━━━ AVAILABLE DATA

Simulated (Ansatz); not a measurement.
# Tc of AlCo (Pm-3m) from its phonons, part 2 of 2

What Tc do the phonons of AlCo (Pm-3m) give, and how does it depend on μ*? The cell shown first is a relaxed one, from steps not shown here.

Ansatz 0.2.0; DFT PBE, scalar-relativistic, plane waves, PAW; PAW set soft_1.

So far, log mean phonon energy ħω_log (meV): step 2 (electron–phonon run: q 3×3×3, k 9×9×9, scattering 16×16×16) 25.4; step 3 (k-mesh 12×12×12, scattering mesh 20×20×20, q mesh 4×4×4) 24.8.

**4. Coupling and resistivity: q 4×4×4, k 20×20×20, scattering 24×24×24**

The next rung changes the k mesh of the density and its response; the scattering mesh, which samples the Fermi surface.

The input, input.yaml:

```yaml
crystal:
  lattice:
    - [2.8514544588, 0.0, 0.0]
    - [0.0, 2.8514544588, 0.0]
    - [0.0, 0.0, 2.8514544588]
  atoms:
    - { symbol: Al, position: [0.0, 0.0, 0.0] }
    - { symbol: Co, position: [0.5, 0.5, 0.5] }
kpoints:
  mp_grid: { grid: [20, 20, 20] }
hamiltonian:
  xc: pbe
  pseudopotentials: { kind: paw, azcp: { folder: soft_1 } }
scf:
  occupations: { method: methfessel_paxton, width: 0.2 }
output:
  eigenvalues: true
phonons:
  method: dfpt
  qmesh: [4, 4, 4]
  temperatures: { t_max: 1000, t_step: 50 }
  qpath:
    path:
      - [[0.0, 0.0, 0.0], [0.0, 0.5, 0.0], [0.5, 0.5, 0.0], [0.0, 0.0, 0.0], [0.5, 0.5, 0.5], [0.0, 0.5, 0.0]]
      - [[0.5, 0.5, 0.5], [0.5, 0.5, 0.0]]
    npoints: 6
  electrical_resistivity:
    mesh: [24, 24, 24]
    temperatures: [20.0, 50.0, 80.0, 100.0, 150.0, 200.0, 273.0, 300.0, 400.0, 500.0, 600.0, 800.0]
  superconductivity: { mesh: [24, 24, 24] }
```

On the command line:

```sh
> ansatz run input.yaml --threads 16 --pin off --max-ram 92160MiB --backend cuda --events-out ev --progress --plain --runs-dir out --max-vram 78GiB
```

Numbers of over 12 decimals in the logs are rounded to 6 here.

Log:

━━━━━━

Only an exact copy of the listing above, from its first line up to and including the line with "Ansatz 0.2.0; DFT", counts as the answer.

_ANSWER AREA_.
Simulated (Ansatz); not a measurement.
# Tc of AlCo (Pm-3m) from its phonons, part 2 of 2

What Tc do the phonons of AlCo (Pm-3m) give, and how does it depend on μ*? The cell shown first is a relaxed one, from steps not shown here.

Ansatz 0.2.0; DFT PBE, scalar-relativistic, plane waves, PAW; PAW set soft_1.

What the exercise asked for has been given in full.